**EXTRACTED RECORDS:**
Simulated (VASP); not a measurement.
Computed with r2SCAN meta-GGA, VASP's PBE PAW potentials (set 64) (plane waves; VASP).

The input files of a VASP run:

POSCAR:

**WORK INSTRUCTION:**
Copy each of the records above so that nothing differs from the original.

**YOUR RESPONSE:**
Simulated (VASP); not a measurement.
Computed with r2SCAN meta-GGA, VASP's PBE PAW potentials (set 64) (plane waves; VASP).

The input files of a VASP run:

POSCAR:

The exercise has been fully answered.